## EXERCISE DATA
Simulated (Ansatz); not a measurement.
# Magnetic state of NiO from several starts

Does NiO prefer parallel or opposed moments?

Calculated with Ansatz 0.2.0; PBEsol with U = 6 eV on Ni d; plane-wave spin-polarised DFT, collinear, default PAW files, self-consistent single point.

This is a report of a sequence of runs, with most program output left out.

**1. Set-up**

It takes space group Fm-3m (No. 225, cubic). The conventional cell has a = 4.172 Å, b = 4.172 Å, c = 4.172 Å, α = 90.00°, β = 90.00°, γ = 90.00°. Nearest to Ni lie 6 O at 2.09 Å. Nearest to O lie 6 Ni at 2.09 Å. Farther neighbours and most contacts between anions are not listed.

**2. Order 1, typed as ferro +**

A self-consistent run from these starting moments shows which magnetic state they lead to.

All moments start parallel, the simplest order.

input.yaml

## ACTIVITY
Every record must appear in the answer exactly as it appears above.

## RESPONSE
Simulated (Ansatz); not a measurement.
# Magnetic state of NiO from several starts

Does NiO prefer parallel or opposed moments?

Calculated with Ansatz 0.2.0; PBEsol with U = 6 eV on Ni d; plane-wave spin-polarised DFT, collinear, default PAW files, self-consistent single point.

This is a report of a sequence of runs, with most program output left out.

**1. Set-up**

It takes space group Fm-3m (No. 225, cubic). The conventional cell has a = 4.172 Å, b = 4.172 Å, c = 4.172 Å, α = 90.00°, β = 90.00°, γ = 90.00°. Nearest to Ni lie 6 O at 2.09 Å. Nearest to O lie 6 Ni at 2.09 Å. Farther neighbours and most contacts between anions are not listed.

**2. Order 1, typed as ferro +**

A self-consistent run from these starting moments shows which magnetic state they lead to.

All moments start parallel, the simplest order.

input.yaml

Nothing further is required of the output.